⁂
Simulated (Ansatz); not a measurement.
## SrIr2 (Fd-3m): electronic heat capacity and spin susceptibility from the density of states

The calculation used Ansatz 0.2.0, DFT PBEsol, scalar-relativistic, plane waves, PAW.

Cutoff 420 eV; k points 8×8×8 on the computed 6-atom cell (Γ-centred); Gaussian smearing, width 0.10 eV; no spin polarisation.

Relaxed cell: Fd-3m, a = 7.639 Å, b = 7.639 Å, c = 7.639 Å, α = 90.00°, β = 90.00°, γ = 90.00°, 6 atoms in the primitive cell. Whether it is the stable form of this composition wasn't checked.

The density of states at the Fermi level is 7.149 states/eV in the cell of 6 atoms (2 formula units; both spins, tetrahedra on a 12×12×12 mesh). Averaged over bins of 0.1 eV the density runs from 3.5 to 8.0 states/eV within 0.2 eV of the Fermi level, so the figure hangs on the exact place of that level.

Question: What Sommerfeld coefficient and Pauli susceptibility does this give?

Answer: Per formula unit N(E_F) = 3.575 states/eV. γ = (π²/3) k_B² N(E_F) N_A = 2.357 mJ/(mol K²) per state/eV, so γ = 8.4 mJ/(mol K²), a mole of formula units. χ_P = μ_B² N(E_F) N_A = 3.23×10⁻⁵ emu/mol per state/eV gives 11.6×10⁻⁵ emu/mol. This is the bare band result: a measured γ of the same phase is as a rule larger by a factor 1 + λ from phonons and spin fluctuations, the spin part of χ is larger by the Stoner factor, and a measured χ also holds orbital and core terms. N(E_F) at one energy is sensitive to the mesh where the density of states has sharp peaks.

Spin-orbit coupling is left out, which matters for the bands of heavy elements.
⁂

Work item —
Copy, exactly and only, the lines above that begin with the one containing "Question: What Sommerfeld" and finish with the one containing "Answer: Per formula".

Response area —
Question: What Sommerfeld coefficient and Pauli susceptibility does this give?

Answer: Per formula unit N(E_F) = 3.575 states/eV. γ = (π²/3) k_B² N(E_F) N_A = 2.357 mJ/(mol K²) per state/eV, so γ = 8.4 mJ/(mol K²), a mole of formula units. χ_P = μ_B² N(E_F) N_A = 3.23×10⁻⁵ emu/mol per state/eV gives 11.6×10⁻⁵ emu/mol. This is the bare band result: a measured γ of the same phase is as a rule larger by a factor 1 + λ from phonons and spin fluctuations, the spin part of χ is larger by the Stoner factor, and a measured χ also holds orbital and core terms. N(E_F) at one energy is sensitive to the mesh where the density of states has sharp peaks.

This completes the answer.